TASK ITEM
What is needed is an exact transcription of every record.

=== Section Start ===

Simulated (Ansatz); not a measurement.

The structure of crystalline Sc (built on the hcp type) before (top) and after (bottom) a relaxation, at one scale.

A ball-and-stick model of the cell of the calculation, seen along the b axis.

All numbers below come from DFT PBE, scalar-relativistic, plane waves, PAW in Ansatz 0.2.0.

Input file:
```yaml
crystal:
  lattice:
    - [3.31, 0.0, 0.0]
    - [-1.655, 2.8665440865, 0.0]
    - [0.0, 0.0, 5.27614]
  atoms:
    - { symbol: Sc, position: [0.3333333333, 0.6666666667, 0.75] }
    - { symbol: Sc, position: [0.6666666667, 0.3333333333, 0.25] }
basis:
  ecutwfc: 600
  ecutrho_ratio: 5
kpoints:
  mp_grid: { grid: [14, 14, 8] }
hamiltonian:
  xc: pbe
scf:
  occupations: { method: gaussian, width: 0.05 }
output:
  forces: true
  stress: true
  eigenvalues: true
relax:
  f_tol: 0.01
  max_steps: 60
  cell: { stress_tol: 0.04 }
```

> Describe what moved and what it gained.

=== Section End ===

EXERCISE ANSWER
Simulated (Ansatz); not a measurement.

The structure of crystalline Sc (built on the hcp type) before (top) and after (bottom) a relaxation, at one scale.

A ball-and-stick model of the cell of the calculation, seen along the b axis.

All numbers below come from DFT PBE, scalar-relativistic, plane waves, PAW in Ansatz 0.2.0.

Input file:
```yaml
crystal:
  lattice:
    - [3.31, 0.0, 0.0]
    - [-1.655, 2.8665440865, 0.0]
    - [0.0, 0.0, 5.27614]
  atoms:
    - { symbol: Sc, position: [0.3333333333, 0.6666666667, 0.75] }
    - { symbol: Sc, position: [0.6666666667, 0.3333333333, 0.25] }
basis:
  ecutwfc: 600
  ecutrho_ratio: 5
kpoints:
  mp_grid: { grid: [14, 14, 8] }
hamiltonian:
  xc: pbe
scf:
  occupations: { method: gaussian, width: 0.05 }
output:
  forces: true
  stress: true
  eigenvalues: true
relax:
  f_tol: 0.01
  max_steps: 60
  cell: { stress_tol: 0.04 }
```

> Describe what moved and what it gained.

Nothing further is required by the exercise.